**Information given**
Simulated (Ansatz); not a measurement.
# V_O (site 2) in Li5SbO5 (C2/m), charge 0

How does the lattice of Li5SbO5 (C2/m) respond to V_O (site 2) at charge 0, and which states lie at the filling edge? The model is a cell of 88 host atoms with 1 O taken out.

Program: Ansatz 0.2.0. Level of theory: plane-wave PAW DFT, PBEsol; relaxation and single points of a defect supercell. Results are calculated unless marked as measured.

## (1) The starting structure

**Action item**
Every line above should be retyped exactly as given.

**Answer box**
Simulated (Ansatz); not a measurement.
# V_O (site 2) in Li5SbO5 (C2/m), charge 0

How does the lattice of Li5SbO5 (C2/m) respond to V_O (site 2) at charge 0, and which states lie at the filling edge? The model is a cell of 88 host atoms with 1 O taken out.

Program: Ansatz 0.2.0. Level of theory: plane-wave PAW DFT, PBEsol; relaxation and single points of a defect supercell. Results are calculated unless marked as measured.

## (1) The starting structure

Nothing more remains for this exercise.